DATASET CONTENT:
== == ==

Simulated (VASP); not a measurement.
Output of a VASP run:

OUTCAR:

== == ==

BRIEF: Restate every record verbatim.

ANSWER SECTION:
Simulated (VASP); not a measurement.
Output of a VASP run:

OUTCAR:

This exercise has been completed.